### Exercise:
With the records below as your source, retype each line exactly from the top down to the line that contains "0.0000 | 0.0000 |", and include that line.

------------------------------------

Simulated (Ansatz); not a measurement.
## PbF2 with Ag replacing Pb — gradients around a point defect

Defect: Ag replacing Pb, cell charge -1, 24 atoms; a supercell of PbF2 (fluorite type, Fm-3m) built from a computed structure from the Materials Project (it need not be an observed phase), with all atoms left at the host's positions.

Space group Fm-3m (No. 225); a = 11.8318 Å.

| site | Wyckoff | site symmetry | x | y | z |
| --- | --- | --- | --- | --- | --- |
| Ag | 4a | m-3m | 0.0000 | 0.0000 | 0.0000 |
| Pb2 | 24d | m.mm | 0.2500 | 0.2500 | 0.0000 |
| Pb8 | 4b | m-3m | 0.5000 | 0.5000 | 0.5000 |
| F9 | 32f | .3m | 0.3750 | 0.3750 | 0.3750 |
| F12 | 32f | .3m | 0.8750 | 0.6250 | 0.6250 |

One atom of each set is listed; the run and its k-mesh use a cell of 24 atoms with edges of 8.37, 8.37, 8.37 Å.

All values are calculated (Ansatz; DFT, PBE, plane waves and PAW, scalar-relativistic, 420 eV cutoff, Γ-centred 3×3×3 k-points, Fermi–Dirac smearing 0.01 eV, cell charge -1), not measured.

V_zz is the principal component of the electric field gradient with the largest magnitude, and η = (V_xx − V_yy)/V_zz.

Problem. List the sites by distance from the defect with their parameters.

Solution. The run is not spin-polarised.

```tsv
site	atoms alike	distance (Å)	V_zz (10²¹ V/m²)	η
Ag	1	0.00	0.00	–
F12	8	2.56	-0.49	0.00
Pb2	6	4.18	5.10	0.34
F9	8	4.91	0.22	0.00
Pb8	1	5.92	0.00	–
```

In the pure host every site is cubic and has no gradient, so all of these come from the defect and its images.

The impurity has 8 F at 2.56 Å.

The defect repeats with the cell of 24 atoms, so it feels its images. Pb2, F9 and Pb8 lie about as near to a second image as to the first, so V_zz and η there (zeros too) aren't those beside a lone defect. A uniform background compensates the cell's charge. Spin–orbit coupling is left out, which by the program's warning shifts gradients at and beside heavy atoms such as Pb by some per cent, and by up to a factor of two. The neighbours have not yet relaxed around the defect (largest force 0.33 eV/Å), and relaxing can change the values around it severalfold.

------------------------------------

### Written response:
Simulated (Ansatz); not a measurement.
## PbF2 with Ag replacing Pb — gradients around a point defect

Defect: Ag replacing Pb, cell charge -1, 24 atoms; a supercell of PbF2 (fluorite type, Fm-3m) built from a computed structure from the Materials Project (it need not be an observed phase), with all atoms left at the host's positions.

Space group Fm-3m (No. 225); a = 11.8318 Å.

| site | Wyckoff | site symmetry | x | y | z |
| --- | --- | --- | --- | --- | --- |
| Ag | 4a | m-3m | 0.0000 | 0.0000 | 0.0000 |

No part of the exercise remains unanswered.